+++

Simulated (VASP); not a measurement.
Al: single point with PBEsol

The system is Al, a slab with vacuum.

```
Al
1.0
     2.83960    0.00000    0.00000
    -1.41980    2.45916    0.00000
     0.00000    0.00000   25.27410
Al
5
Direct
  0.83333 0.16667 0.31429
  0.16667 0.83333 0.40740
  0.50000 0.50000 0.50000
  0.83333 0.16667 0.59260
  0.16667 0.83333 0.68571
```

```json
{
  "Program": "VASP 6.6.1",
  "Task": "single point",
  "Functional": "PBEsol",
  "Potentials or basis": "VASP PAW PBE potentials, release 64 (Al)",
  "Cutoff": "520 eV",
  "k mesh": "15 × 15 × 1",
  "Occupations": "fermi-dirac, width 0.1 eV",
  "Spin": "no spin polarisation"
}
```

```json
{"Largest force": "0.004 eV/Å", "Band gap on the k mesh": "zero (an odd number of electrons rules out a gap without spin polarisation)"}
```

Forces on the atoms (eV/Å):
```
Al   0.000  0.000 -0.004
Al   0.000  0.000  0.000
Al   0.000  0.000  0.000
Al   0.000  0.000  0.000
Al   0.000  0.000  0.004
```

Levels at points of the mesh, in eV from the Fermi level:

+++

[Work request]
Exactly what appears above must be set down again in full.

[Written reply]
Simulated (VASP); not a measurement.
Al: single point with PBEsol

The system is Al, a slab with vacuum.

```
Al
1.0
     2.83960    0.00000    0.00000
    -1.41980    2.45916    0.00000
     0.00000    0.00000   25.27410
Al
5
Direct
  0.83333 0.16667 0.31429
  0.16667 0.83333 0.40740
  0.50000 0.50000 0.50000
  0.83333 0.16667 0.59260
  0.16667 0.83333 0.68571
```

```json
{
  "Program": "VASP 6.6.1",
  "Task": "single point",
  "Functional": "PBEsol",
  "Potentials or basis": "VASP PAW PBE potentials, release 64 (Al)",
  "Cutoff": "520 eV",
  "k mesh": "15 × 15 × 1",
  "Occupations": "fermi-dirac, width 0.1 eV",
  "Spin": "no spin polarisation"
}
```

```json
{"Largest force": "0.004 eV/Å", "Band gap on the k mesh": "zero (an odd number of electrons rules out a gap without spin polarisation)"}
```

Forces on the atoms (eV/Å):
```
Al   0.000  0.000 -0.004
Al   0.000  0.000  0.000
Al   0.000  0.000  0.000
Al   0.000  0.000  0.000
Al   0.000  0.000  0.004
```

Levels at points of the mesh, in eV from the Fermi level:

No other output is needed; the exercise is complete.